------ RECORDED INFORMATION ------

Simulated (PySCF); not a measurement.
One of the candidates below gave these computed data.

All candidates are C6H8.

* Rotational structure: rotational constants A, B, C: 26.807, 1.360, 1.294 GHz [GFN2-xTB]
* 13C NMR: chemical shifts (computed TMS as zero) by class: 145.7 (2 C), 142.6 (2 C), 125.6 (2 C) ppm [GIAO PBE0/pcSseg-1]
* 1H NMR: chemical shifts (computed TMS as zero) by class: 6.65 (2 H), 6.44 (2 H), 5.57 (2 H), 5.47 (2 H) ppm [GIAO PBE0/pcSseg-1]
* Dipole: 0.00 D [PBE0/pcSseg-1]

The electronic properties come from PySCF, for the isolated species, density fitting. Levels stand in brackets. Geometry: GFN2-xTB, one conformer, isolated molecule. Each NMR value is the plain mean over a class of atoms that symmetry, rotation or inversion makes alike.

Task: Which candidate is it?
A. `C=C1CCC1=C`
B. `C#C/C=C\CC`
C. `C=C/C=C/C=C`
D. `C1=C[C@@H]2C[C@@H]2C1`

------

- **WORK REQUEST**: Restate, word for word and with nothing added, the lines from the first line of the listing through the one where "H) ppm [GIAO PBE0/pcSseg-1]" stands.

- **TASK RESPONSE**:
Simulated (PySCF); not a measurement.
One of the candidates below gave these computed data.

All candidates are C6H8.

* Rotational structure: rotational constants A, B, C: 26.807, 1.360, 1.294 GHz [GFN2-xTB]
* 13C NMR: chemical shifts (computed TMS as zero) by class: 145.7 (2 C), 142.6 (2 C), 125.6 (2 C) ppm [GIAO PBE0/pcSseg-1]
* 1H NMR: chemical shifts (computed TMS as zero) by class: 6.65 (2 H), 6.44 (2 H), 5.57 (2 H), 5.47 (2 H) ppm [GIAO PBE0/pcSseg-1]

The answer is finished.